________
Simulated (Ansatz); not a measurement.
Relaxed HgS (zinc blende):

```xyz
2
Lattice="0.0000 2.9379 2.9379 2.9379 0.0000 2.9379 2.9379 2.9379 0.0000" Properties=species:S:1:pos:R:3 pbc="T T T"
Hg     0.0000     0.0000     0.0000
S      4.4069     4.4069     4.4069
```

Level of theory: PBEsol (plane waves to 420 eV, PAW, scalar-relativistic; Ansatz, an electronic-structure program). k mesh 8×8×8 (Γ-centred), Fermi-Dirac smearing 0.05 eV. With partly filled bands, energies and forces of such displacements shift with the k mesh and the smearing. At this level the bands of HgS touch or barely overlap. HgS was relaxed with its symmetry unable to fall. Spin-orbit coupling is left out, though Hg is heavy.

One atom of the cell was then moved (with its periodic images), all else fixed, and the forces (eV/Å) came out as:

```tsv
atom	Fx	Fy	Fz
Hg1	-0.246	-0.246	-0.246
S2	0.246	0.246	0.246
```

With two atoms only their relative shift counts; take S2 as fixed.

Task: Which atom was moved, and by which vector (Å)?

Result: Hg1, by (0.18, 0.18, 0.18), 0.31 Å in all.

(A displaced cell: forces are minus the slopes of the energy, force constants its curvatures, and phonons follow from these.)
________

- [WORK ORDER]:
Beginning with the line that has "Level of theory: PBEsol" and ending with the line that has "With two atoms", set down the lines above exactly and include no others.

- [EXPECTED ANSWER]:
Level of theory: PBEsol (plane waves to 420 eV, PAW, scalar-relativistic; Ansatz, an electronic-structure program). k mesh 8×8×8 (Γ-centred), Fermi-Dirac smearing 0.05 eV. With partly filled bands, energies and forces of such displacements shift with the k mesh and the smearing. At this level the bands of HgS touch or barely overlap. HgS was relaxed with its symmetry unable to fall. Spin-orbit coupling is left out, though Hg is heavy.

One atom of the cell was then moved (with its periodic images), all else fixed, and the forces (eV/Å) came out as:

```tsv
atom	Fx	Fy	Fz
Hg1	-0.246	-0.246	-0.246
S2	0.246	0.246	0.246
```

With two atoms only their relative shift counts; take S2 as fixed.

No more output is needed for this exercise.